## WORK TASK
Produce a perfect copy of the listing, matching each line.

## DATASET ENTRIES
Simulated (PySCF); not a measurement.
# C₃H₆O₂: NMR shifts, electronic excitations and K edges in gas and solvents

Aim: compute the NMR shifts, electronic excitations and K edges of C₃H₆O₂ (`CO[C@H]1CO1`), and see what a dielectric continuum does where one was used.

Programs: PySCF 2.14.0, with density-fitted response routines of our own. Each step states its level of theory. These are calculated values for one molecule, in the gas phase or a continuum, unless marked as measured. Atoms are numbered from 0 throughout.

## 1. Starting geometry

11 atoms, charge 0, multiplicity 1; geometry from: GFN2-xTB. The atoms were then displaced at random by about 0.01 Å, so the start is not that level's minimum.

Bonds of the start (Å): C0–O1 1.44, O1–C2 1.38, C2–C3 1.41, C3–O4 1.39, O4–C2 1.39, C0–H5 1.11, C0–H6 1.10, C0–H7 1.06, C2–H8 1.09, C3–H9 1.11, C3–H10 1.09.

## SOLUTION
Simulated (PySCF); not a measurement.
# C₃H₆O₂: NMR shifts, electronic excitations and K edges in gas and solvents

Aim: compute the NMR shifts, electronic excitations and K edges of C₃H₆O₂ (`CO[C@H]1CO1`), and see what a dielectric continuum does where one was used.

Programs: PySCF 2.14.0, with density-fitted response routines of our own. Each step states its level of theory. These are calculated values for one molecule, in the gas phase or a continuum, unless marked as measured. Atoms are numbered from 0 throughout.

## 1. Starting geometry

11 atoms, charge 0, multiplicity 1; geometry from: GFN2-xTB. The atoms were then displaced at random by about 0.01 Å, so the start is not that level's minimum.

Bonds of the start (Å): C0–O1 1.44, O1–C2 1.38, C2–C3 1.41, C3–O4 1.39, O4–C2 1.39, C0–H5 1.11, C0–H6 1.10, C0–H7 1.06, C2–H8 1.09, C3–H9 1.11, C3–H10 1.09.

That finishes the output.